• _Extracted records_
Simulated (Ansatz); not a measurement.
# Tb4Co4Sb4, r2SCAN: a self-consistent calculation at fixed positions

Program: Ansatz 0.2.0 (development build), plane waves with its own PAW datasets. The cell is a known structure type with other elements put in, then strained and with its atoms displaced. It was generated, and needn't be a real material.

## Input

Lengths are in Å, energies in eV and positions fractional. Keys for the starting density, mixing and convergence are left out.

• _Brief_
Would you return every line of the data above exactly?

• _Worked solution_
Simulated (Ansatz); not a measurement.
# Tb4Co4Sb4, r2SCAN: a self-consistent calculation at fixed positions

Program: Ansatz 0.2.0 (development build), plane waves with its own PAW datasets. The cell is a known structure type with other elements put in, then strained and with its atoms displaced. It was generated, and needn't be a real material.

## Input

Lengths are in Å, energies in eV and positions fractional. Keys for the starting density, mixing and convergence are left out.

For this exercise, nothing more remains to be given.